··· MATERIAL SHOWN ···
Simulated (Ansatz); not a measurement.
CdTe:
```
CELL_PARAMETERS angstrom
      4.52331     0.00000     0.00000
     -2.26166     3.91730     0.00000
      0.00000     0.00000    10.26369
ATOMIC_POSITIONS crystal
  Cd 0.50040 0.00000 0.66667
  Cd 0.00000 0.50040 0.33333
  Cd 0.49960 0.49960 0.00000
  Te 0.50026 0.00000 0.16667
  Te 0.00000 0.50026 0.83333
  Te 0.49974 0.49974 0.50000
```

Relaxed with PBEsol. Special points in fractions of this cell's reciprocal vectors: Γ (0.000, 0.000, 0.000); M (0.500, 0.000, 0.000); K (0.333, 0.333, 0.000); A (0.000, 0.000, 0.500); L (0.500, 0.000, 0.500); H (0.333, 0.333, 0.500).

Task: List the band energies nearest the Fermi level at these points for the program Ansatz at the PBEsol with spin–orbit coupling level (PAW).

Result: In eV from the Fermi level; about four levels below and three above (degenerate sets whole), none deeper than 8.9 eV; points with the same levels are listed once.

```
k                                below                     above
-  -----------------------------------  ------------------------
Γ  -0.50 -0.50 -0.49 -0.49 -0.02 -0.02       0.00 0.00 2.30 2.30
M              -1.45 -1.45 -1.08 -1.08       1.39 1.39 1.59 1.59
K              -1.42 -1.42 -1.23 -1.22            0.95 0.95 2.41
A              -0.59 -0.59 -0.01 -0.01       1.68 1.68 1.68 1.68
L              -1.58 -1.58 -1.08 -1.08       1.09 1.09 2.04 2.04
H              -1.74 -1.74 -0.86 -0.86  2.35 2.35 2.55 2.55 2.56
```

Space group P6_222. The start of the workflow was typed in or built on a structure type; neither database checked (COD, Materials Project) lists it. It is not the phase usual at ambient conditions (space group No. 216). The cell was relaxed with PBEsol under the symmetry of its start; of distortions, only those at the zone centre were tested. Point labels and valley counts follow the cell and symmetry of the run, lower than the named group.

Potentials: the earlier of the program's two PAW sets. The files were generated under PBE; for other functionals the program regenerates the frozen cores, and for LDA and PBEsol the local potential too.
···

■ **REQUIRED ACTION**
Copy the lines of the data above exactly as written, beginning with the line containing "Task: List the" and ending with the line containing "Space group P6_222.", and leave out all other lines.

■ **YOUR SOLUTION**
Task: List the band energies nearest the Fermi level at these points for the program Ansatz at the PBEsol with spin–orbit coupling level (PAW).

Result: In eV from the Fermi level; about four levels below and three above (degenerate sets whole), none deeper than 8.9 eV; points with the same levels are listed once.

```
k                                below                     above
-  -----------------------------------  ------------------------
Γ  -0.50 -0.50 -0.49 -0.49 -0.02 -0.02       0.00 0.00 2.30 2.30
M              -1.45 -1.45 -1.08 -1.08       1.39 1.39 1.59 1.59
K              -1.42 -1.42 -1.23 -1.22            0.95 0.95 2.41
A              -0.59 -0.59 -0.01 -0.01       1.68 1.68 1.68 1.68
L              -1.58 -1.58 -1.08 -1.08       1.09 1.09 2.04 2.04
H              -1.74 -1.74 -0.86 -0.86  2.35 2.35 2.55 2.55 2.56
```

Space group P6_222. The start of the workflow was typed in or built on a structure type; neither database checked (COD, Materials Project) lists it. It is not the phase usual at ambient conditions (space group No. 216). The cell was relaxed with PBEsol under the symmetry of its start; of distortions, only those at the zone centre were tested. Point labels and valley counts follow the cell and symmetry of the run, lower than the named group.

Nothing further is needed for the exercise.